- [Work request]: Reproduce exactly the opening lines of the listing, stopping after the line that contains "All values below" and including it.

::: Provided records :::

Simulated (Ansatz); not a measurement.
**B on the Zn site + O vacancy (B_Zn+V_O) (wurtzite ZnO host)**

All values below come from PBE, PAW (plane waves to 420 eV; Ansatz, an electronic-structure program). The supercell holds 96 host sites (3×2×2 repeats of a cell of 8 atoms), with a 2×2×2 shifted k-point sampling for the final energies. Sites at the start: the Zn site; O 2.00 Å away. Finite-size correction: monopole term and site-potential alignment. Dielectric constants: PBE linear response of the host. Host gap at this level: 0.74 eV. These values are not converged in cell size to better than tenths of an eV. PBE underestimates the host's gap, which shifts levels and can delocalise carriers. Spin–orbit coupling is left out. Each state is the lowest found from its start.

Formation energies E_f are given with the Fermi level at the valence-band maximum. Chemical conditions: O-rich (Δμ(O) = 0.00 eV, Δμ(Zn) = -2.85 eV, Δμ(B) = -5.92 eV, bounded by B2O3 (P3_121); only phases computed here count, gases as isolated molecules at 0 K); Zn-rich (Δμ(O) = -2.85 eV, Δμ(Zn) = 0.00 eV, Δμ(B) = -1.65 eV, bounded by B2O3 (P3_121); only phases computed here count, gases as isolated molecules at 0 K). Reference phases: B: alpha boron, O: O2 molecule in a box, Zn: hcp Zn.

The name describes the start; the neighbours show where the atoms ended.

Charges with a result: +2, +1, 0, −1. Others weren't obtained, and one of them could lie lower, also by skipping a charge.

:::

- [Expected answer]:
Simulated (Ansatz); not a measurement.
**B on the Zn site + O vacancy (B_Zn+V_O) (wurtzite ZnO host)**

All values below come from PBE, PAW (plane waves to 420 eV; Ansatz, an electronic-structure program). The supercell holds 96 host sites (3×2×2 repeats of a cell of 8 atoms), with a 2×2×2 shifted k-point sampling for the final energies. Sites at the start: the Zn site; O 2.00 Å away. Finite-size correction: monopole term and site-potential alignment. Dielectric constants: PBE linear response of the host. Host gap at this level: 0.74 eV. These values are not converged in cell size to better than tenths of an eV. PBE underestimates the host's gap, which shifts levels and can delocalise carriers. Spin–orbit coupling is left out. Each state is the lowest found from its start.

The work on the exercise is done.